* Excerpted data *
*****
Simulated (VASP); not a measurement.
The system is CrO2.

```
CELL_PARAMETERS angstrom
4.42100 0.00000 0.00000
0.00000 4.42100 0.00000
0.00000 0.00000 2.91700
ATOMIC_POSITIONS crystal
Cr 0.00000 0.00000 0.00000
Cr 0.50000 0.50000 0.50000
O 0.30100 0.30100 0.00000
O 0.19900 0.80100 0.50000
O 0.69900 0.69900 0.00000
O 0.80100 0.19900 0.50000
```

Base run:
*****

Every record above needs to be copied exactly.

Simulated (VASP); not a measurement.
The system is CrO2.

```
CELL_PARAMETERS angstrom
4.42100 0.00000 0.00000
0.00000 4.42100 0.00000
0.00000 0.00000 2.91700
ATOMIC_POSITIONS crystal
Cr 0.00000 0.00000 0.00000
Cr 0.50000 0.50000 0.50000
O 0.30100 0.30100 0.00000
O 0.19900 0.80100 0.50000
O 0.69900 0.69900 0.00000
O 0.80100 0.19900 0.50000
```

Base run:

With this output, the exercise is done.